┌──

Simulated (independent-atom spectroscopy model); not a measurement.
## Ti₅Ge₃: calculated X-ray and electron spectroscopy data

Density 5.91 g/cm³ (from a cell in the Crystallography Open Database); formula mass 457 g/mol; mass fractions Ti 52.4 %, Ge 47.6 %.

└──

> [Exercise]:
Retype the listing above word for word.

> [Written response]:
Simulated (independent-atom spectroscopy model); not a measurement.
## Ti₅Ge₃: calculated X-ray and electron spectroscopy data

Density 5.91 g/cm³ (from a cell in the Crystallography Open Database); formula mass 457 g/mol; mass fractions Ti 52.4 %, Ge 47.6 %.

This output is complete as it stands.